> WORK INSTRUCTION
Please give back each line of the listing, unchanged in every word.

> DATA RECORDS
────────────────────
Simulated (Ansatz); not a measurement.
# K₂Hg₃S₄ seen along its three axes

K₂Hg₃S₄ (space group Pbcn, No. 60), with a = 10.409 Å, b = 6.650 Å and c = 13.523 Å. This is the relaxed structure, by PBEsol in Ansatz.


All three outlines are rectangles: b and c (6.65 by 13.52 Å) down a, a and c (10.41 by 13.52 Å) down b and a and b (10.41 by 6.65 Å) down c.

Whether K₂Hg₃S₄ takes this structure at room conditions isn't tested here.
────────────────────

> WRITTEN RESPONSE
Simulated (Ansatz); not a measurement.
# K₂Hg₃S₄ seen along its three axes

K₂Hg₃S₄ (space group Pbcn, No. 60), with a = 10.409 Å, b = 6.650 Å and c = 13.523 Å. This is the relaxed structure, by PBEsol in Ansatz.


All three outlines are rectangles: b and c (6.65 by 13.52 Å) down a, a and c (10.41 by 13.52 Å) down b and a and b (10.41 by 6.65 Å) down c.

Whether K₂Hg₃S₄ takes this structure at room conditions isn't tested here.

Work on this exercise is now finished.